» DATASET RECORDS
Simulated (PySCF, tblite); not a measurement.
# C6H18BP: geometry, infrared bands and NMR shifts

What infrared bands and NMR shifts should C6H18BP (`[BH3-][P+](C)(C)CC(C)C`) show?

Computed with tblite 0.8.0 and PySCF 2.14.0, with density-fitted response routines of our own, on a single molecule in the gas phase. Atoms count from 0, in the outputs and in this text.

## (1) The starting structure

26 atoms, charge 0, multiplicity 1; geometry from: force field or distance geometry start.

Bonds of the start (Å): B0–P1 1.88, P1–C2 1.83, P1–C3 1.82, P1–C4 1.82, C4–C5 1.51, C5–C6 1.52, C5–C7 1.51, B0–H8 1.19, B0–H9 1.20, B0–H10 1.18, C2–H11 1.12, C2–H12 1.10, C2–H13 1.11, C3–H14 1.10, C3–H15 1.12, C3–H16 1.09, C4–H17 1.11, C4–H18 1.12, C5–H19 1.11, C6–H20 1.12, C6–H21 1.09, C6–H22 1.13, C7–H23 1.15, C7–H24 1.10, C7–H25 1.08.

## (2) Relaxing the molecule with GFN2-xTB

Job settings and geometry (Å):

» TASK ITEM
Each line from the start of the records through the line holding "What infrared bands" must be returned exactly; nothing else belongs in the answer.

» EXERCISE OUTPUT
Simulated (PySCF, tblite); not a measurement.
# C6H18BP: geometry, infrared bands and NMR shifts

What infrared bands and NMR shifts should C6H18BP (`[BH3-][P+](C)(C)CC(C)C`) show?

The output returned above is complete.